### Record excerpts
· · · · ·

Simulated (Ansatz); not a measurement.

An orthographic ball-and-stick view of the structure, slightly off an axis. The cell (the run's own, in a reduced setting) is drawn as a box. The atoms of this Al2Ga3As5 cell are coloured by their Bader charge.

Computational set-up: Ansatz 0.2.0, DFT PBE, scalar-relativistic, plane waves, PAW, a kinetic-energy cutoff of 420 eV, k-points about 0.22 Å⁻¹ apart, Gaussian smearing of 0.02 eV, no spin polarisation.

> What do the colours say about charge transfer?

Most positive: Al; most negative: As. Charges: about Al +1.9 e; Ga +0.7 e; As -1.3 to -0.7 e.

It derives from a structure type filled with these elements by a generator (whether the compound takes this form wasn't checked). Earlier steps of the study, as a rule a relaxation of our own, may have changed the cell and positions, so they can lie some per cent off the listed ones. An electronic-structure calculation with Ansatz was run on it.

· · · · ·

### Requirement
Exact reproduction is required: output the lines from the start of the entries above through the line with "Most positive: Al;".

### Exercise solution
Simulated (Ansatz); not a measurement.

An orthographic ball-and-stick view of the structure, slightly off an axis. The cell (the run's own, in a reduced setting) is drawn as a box. The atoms of this Al2Ga3As5 cell are coloured by their Bader charge.

Computational set-up: Ansatz 0.2.0, DFT PBE, scalar-relativistic, plane waves, PAW, a kinetic-energy cutoff of 420 eV, k-points about 0.22 Å⁻¹ apart, Gaussian smearing of 0.02 eV, no spin polarisation.

> What do the colours say about charge transfer?

Most positive: Al; most negative: As. Charges: about Al +1.9 e; Ga +0.7 e; As -1.3 to -0.7 e.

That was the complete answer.